• _Assignment_: Return, word for word, only the lines of the data below that lie between the line with "The hybrid ran" and the line with "- k-points at the start of the run: 14", those two lines included.

BEGIN
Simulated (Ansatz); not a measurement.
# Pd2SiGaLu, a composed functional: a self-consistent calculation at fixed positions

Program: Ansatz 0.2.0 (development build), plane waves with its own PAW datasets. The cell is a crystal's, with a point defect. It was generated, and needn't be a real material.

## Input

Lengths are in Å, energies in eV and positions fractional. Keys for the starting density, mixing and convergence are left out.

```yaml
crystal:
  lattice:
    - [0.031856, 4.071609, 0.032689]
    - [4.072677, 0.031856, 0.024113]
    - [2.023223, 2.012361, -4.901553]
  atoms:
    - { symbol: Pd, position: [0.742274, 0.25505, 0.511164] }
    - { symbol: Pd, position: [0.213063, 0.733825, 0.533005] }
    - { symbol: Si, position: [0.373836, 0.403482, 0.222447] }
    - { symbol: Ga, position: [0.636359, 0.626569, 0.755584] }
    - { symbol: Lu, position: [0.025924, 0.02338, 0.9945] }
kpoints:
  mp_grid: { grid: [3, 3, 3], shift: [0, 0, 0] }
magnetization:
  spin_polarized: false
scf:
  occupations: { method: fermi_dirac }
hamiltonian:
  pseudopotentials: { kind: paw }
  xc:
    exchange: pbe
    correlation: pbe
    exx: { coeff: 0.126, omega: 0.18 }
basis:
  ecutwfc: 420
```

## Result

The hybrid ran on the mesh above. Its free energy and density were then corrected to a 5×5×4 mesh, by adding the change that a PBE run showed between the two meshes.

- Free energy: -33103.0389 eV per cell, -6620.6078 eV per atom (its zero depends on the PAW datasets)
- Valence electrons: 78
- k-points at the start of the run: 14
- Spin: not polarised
END

• _Task answer_:
The hybrid ran on the mesh above. Its free energy and density were then corrected to a 5×5×4 mesh, by adding the change that a PBE run showed between the two meshes.

- Free energy: -33103.0389 eV per cell, -6620.6078 eV per atom (its zero depends on the PAW datasets)
- Valence electrons: 78
- k-points at the start of the run: 14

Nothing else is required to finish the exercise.